** WORK REQUEST **
Please write out, exactly as given, every line of the entries below up to and including the line with "Geometry: GFN2-xTB.".

(SUPPLIED MATERIAL)
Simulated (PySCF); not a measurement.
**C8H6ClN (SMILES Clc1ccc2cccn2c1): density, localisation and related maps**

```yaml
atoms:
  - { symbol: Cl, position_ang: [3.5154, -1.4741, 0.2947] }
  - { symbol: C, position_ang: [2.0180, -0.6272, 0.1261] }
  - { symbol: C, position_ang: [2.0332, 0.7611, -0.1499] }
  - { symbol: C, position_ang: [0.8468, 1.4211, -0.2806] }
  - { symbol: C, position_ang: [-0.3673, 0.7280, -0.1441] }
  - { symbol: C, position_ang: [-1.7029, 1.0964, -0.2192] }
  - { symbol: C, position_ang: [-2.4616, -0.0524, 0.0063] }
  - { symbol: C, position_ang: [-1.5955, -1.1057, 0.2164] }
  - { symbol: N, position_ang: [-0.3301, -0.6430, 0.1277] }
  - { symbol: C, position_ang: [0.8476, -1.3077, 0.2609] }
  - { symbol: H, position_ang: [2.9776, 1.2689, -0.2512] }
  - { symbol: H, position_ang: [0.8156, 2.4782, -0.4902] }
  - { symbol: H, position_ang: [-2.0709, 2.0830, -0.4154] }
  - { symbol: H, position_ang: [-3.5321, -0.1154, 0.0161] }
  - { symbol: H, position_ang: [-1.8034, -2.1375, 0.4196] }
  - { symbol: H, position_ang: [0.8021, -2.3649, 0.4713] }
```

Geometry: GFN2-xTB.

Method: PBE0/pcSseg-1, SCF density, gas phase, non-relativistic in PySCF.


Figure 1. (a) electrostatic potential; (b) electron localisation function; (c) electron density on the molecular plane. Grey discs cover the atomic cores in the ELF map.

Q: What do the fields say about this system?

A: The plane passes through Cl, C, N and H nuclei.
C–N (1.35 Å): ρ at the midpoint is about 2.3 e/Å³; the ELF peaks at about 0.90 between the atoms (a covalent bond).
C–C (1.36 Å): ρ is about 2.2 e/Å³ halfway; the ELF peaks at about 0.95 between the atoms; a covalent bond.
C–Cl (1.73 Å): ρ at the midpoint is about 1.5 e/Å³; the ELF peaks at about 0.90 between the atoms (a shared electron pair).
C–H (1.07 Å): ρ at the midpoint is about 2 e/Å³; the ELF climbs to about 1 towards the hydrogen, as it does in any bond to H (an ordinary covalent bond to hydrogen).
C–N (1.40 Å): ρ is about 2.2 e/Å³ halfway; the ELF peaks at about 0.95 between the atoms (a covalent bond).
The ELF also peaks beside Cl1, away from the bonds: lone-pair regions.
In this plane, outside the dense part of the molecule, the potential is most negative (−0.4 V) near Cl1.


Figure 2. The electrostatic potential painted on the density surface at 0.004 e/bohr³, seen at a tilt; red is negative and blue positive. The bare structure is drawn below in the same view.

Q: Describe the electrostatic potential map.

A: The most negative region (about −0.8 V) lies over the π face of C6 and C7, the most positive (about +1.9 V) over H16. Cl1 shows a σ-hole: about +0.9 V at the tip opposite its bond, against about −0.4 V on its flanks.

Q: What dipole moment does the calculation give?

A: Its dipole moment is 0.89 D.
(End SUPPLIED MATERIAL)

** TASK RESULT **
Simulated (PySCF); not a measurement.
**C8H6ClN (SMILES Clc1ccc2cccn2c1): density, localisation and related maps**

```yaml
atoms:
  - { symbol: Cl, position_ang: [3.5154, -1.4741, 0.2947] }
  - { symbol: C, position_ang: [2.0180, -0.6272, 0.1261] }
  - { symbol: C, position_ang: [2.0332, 0.7611, -0.1499] }
  - { symbol: C, position_ang: [0.8468, 1.4211, -0.2806] }
  - { symbol: C, position_ang: [-0.3673, 0.7280, -0.1441] }
  - { symbol: C, position_ang: [-1.7029, 1.0964, -0.2192] }
  - { symbol: C, position_ang: [-2.4616, -0.0524, 0.0063] }
  - { symbol: C, position_ang: [-1.5955, -1.1057, 0.2164] }
  - { symbol: N, position_ang: [-0.3301, -0.6430, 0.1277] }
  - { symbol: C, position_ang: [0.8476, -1.3077, 0.2609] }
  - { symbol: H, position_ang: [2.9776, 1.2689, -0.2512] }
  - { symbol: H, position_ang: [0.8156, 2.4782, -0.4902] }
  - { symbol: H, position_ang: [-2.0709, 2.0830, -0.4154] }
  - { symbol: H, position_ang: [-3.5321, -0.1154, 0.0161] }
  - { symbol: H, position_ang: [-1.8034, -2.1375, 0.4196] }
  - { symbol: H, position_ang: [0.8021, -2.3649, 0.4713] }
```

Geometry: GFN2-xTB.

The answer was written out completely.